Would you repeat all of the records underneath, exactly as written?

*** Opening Data section ***
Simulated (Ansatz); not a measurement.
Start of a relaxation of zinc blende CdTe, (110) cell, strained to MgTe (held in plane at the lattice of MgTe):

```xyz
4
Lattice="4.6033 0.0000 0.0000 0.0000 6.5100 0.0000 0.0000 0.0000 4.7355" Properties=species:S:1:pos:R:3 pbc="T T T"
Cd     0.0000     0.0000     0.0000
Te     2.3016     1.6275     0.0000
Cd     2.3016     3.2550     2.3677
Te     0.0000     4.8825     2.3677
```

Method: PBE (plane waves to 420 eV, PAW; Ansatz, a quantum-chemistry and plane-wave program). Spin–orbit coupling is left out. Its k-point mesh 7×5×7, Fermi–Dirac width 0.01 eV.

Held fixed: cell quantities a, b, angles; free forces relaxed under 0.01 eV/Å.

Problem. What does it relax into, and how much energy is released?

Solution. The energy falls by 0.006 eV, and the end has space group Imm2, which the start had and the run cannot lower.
*** Closing Data section ***

• Task result:
Simulated (Ansatz); not a measurement.
Start of a relaxation of zinc blende CdTe, (110) cell, strained to MgTe (held in plane at the lattice of MgTe):

```xyz
4
Lattice="4.6033 0.0000 0.0000 0.0000 6.5100 0.0000 0.0000 0.0000 4.7355" Properties=species:S:1:pos:R:3 pbc="T T T"
Cd     0.0000     0.0000     0.0000
Te     2.3016     1.6275     0.0000
Cd     2.3016     3.2550     2.3677
Te     0.0000     4.8825     2.3677
```

Method: PBE (plane waves to 420 eV, PAW; Ansatz, a quantum-chemistry and plane-wave program). Spin–orbit coupling is left out. Its k-point mesh 7×5×7, Fermi–Dirac width 0.01 eV.

Held fixed: cell quantities a, b, angles; free forces relaxed under 0.01 eV/Å.

Problem. What does it relax into, and how much energy is released?

Solution. The energy falls by 0.006 eV, and the end has space group Imm2, which the start had and the run cannot lower.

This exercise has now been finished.